» **ACTIVITY**:
Below are the records; give again exactly the line with "Level of theory: DFT", the line with "Q: Without a", and each line that lies between them, and nothing besides.

══ THE DATA

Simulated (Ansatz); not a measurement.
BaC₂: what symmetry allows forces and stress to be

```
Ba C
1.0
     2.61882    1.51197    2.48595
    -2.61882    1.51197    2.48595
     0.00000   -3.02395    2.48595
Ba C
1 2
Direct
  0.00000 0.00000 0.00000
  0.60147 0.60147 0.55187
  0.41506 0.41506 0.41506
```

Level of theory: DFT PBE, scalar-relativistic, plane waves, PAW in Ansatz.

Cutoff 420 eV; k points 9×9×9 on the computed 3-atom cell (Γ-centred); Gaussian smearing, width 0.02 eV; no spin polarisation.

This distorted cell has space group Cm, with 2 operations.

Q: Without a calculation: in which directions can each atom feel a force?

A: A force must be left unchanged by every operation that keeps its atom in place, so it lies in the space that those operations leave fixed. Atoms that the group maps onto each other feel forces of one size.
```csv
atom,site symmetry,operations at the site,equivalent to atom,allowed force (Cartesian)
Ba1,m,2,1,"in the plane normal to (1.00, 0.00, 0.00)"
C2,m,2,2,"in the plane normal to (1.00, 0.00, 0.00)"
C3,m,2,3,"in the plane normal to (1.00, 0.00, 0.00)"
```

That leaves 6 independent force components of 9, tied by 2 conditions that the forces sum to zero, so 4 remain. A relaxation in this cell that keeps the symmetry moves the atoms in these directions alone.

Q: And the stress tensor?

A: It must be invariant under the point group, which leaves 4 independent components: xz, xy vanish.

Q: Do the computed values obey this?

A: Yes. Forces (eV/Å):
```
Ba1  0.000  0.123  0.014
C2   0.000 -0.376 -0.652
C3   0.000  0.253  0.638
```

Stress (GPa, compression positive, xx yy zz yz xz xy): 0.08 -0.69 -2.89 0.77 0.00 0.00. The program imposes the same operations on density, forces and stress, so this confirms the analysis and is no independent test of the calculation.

════

» **REPLY**:
Level of theory: DFT PBE, scalar-relativistic, plane waves, PAW in Ansatz.

Cutoff 420 eV; k points 9×9×9 on the computed 3-atom cell (Γ-centred); Gaussian smearing, width 0.02 eV; no spin polarisation.

This distorted cell has space group Cm, with 2 operations.

Q: Without a calculation: in which directions can each atom feel a force?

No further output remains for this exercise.